──────────────────────────────

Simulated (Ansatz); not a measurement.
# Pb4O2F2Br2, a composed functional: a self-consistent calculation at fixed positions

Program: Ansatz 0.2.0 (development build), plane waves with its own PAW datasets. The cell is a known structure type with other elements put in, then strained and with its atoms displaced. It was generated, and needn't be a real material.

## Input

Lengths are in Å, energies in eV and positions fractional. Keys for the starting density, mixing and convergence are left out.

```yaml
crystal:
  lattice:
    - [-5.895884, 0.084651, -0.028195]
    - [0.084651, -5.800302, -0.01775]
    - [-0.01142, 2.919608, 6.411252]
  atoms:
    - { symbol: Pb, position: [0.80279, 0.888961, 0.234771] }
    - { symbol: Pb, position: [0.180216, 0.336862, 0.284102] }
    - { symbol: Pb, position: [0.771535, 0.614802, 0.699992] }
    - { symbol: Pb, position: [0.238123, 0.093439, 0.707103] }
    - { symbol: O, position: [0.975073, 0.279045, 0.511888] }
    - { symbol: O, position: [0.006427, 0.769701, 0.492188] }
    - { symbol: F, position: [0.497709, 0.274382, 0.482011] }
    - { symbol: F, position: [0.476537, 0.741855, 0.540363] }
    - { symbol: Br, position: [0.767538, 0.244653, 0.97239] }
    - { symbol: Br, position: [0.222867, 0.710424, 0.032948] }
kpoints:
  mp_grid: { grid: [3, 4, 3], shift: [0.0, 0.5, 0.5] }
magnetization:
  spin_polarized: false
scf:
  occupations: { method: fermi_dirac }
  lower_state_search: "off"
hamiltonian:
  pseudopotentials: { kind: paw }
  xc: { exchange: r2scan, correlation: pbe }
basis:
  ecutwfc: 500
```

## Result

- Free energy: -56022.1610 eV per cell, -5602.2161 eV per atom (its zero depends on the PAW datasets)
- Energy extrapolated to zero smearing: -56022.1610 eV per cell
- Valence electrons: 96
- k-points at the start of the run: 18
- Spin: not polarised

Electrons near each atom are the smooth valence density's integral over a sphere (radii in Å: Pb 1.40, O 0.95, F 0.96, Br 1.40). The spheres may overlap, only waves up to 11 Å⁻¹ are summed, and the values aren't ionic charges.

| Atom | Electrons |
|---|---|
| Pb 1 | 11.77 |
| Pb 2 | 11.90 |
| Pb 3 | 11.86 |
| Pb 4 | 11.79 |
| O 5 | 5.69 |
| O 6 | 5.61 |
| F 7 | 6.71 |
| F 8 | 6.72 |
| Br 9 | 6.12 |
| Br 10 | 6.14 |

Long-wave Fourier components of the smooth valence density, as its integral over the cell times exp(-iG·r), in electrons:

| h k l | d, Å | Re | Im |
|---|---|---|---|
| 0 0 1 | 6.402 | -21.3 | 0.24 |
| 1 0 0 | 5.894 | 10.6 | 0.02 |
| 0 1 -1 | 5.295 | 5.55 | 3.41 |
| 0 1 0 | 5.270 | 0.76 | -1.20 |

──────────────────────────────

BRIEF:
Begin with the first line of the records and reproduce each line as is, ending with the line that holds "# Pb4O2F2Br2, a".

ANSWER BOX:
Simulated (Ansatz); not a measurement.
# Pb4O2F2Br2, a composed functional: a self-consistent calculation at fixed positions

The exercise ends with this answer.